■ ■ ■ ■

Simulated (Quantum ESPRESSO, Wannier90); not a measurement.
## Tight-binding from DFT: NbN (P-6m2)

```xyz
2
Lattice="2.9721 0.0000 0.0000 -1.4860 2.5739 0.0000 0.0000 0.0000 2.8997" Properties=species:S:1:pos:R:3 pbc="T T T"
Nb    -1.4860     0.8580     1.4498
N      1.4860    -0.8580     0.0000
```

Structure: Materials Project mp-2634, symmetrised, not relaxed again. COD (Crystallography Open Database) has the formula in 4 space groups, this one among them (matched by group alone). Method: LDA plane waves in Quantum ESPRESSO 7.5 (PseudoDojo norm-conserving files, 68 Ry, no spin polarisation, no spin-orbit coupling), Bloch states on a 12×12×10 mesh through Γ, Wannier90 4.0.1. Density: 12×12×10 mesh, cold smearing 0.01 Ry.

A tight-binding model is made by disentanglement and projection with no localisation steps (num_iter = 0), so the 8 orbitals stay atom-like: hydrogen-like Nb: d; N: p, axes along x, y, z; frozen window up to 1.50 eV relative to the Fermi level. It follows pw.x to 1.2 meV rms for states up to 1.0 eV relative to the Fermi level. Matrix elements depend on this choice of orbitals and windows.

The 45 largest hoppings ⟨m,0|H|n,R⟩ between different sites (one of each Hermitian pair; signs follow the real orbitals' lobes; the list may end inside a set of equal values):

■ ■ ■ ■

Everything above from the line containing "## Tight-binding from DFT: NbN (P-6m2)" through the line containing "A tight-binding model" must be copied exactly. Nothing outside that range belongs in the answer.

## Tight-binding from DFT: NbN (P-6m2)

```xyz
2
Lattice="2.9721 0.0000 0.0000 -1.4860 2.5739 0.0000 0.0000 0.0000 2.8997" Properties=species:S:1:pos:R:3 pbc="T T T"
Nb    -1.4860     0.8580     1.4498
N      1.4860    -0.8580     0.0000
```

Structure: Materials Project mp-2634, symmetrised, not relaxed again. COD (Crystallography Open Database) has the formula in 4 space groups, this one among them (matched by group alone). Method: LDA plane waves in Quantum ESPRESSO 7.5 (PseudoDojo norm-conserving files, 68 Ry, no spin polarisation, no spin-orbit coupling), Bloch states on a 12×12×10 mesh through Γ, Wannier90 4.0.1. Density: 12×12×10 mesh, cold smearing 0.01 Ry.

A tight-binding model is made by disentanglement and projection with no localisation steps (num_iter = 0), so the 8 orbitals stay atom-like: hydrogen-like Nb: d; N: p, axes along x, y, z; frozen window up to 1.50 eV relative to the Fermi level. It follows pw.x to 1.2 meV rms for states up to 1.0 eV relative to the Fermi level. Matrix elements depend on this choice of orbitals and windows.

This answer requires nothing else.